_GIVEN DATA_
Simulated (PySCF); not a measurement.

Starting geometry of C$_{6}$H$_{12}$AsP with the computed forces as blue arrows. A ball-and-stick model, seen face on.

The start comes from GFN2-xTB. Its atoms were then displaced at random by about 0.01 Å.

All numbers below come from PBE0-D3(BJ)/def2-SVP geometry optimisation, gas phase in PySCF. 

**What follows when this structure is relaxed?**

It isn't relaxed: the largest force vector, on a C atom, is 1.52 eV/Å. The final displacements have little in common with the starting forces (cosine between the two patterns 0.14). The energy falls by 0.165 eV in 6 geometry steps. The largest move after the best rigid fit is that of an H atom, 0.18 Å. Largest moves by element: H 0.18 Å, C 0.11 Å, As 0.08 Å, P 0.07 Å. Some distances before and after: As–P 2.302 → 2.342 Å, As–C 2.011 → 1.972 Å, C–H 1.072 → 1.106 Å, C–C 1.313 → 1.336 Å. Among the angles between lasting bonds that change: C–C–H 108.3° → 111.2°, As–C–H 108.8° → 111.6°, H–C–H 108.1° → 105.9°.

_ASSIGNMENT_
Of the entries listed above, reproduce only the lines starting at the line containing "Starting geometry of" and ending at the line containing "structure is relaxed?**". Include both, exactly as they stand.

_ANSWER AREA_
Starting geometry of C$_{6}$H$_{12}$AsP with the computed forces as blue arrows. A ball-and-stick model, seen face on.

The start comes from GFN2-xTB. Its atoms were then displaced at random by about 0.01 Å.

All numbers below come from PBE0-D3(BJ)/def2-SVP geometry optimisation, gas phase in PySCF. 

**What follows when this structure is relaxed?**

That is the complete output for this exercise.